REQUIRED ACTION ->
What is wanted is an exact copy of the lines from the top of the listing through the line containing "Caveats: the cell".

STUDY MATERIAL ->
*** Block opens ***

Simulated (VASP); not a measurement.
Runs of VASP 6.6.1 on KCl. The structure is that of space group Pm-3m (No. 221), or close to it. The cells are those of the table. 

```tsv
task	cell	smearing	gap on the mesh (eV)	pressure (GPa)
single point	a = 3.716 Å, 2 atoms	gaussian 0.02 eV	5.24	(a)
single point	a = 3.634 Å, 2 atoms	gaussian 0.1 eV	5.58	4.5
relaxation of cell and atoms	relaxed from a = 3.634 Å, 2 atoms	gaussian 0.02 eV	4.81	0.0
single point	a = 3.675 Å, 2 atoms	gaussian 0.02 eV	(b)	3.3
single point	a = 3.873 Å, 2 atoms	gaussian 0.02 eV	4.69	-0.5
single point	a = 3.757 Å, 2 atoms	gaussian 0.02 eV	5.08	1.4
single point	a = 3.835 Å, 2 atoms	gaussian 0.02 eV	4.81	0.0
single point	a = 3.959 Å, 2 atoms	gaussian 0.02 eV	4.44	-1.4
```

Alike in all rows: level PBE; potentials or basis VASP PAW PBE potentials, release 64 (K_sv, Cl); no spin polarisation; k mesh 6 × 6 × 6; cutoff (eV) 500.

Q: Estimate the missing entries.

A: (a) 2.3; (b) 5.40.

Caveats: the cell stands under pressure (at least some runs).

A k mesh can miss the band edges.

*** Block closes ***

EXERCISE RESULT ->
Simulated (VASP); not a measurement.
Runs of VASP 6.6.1 on KCl. The structure is that of space group Pm-3m (No. 221), or close to it. The cells are those of the table. 

```tsv
task	cell	smearing	gap on the mesh (eV)	pressure (GPa)
single point	a = 3.716 Å, 2 atoms	gaussian 0.02 eV	5.24	(a)
single point	a = 3.634 Å, 2 atoms	gaussian 0.1 eV	5.58	4.5
relaxation of cell and atoms	relaxed from a = 3.634 Å, 2 atoms	gaussian 0.02 eV	4.81	0.0
single point	a = 3.675 Å, 2 atoms	gaussian 0.02 eV	(b)	3.3
single point	a = 3.873 Å, 2 atoms	gaussian 0.02 eV	4.69	-0.5
single point	a = 3.757 Å, 2 atoms	gaussian 0.02 eV	5.08	1.4
single point	a = 3.835 Å, 2 atoms	gaussian 0.02 eV	4.81	0.0
single point	a = 3.959 Å, 2 atoms	gaussian 0.02 eV	4.44	-1.4
```

Alike in all rows: level PBE; potentials or basis VASP PAW PBE potentials, release 64 (K_sv, Cl); no spin polarisation; k mesh 6 × 6 × 6; cutoff (eV) 500.

Q: Estimate the missing entries.

A: (a) 2.3; (b) 5.40.

Caveats: the cell stands under pressure (at least some runs).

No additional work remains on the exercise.